#### Work task:
What follows is a set of records; give them all back exactly.

** Given data follows **

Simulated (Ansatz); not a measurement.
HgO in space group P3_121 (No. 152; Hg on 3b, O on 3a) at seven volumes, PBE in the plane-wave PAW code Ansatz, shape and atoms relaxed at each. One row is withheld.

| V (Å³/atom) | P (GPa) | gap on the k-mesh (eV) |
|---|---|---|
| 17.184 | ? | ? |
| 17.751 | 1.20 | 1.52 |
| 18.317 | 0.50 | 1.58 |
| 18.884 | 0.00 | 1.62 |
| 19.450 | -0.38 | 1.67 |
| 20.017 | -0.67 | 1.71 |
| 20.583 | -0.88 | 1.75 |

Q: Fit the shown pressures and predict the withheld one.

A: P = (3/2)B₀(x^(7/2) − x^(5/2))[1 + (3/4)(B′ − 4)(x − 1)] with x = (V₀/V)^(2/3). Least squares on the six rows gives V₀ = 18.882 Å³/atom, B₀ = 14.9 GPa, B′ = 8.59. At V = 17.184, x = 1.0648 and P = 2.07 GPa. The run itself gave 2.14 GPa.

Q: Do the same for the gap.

** End of Given data **

#### Written reply:
Simulated (Ansatz); not a measurement.
HgO in space group P3_121 (No. 152; Hg on 3b, O on 3a) at seven volumes, PBE in the plane-wave PAW code Ansatz, shape and atoms relaxed at each. One row is withheld.

| V (Å³/atom) | P (GPa) | gap on the k-mesh (eV) |
|---|---|---|
| 17.184 | ? | ? |
| 17.751 | 1.20 | 1.52 |
| 18.317 | 0.50 | 1.58 |
| 18.884 | 0.00 | 1.62 |
| 19.450 | -0.38 | 1.67 |
| 20.017 | -0.67 | 1.71 |
| 20.583 | -0.88 | 1.75 |

Q: Fit the shown pressures and predict the withheld one.

A: P = (3/2)B₀(x^(7/2) − x^(5/2))[1 + (3/4)(B′ − 4)(x − 1)] with x = (V₀/V)^(2/3). Least squares on the six rows gives V₀ = 18.882 Å³/atom, B₀ = 14.9 GPa, B′ = 8.59. At V = 17.184, x = 1.0648 and P = 2.07 GPa. The run itself gave 2.14 GPa.

Q: Do the same for the gap.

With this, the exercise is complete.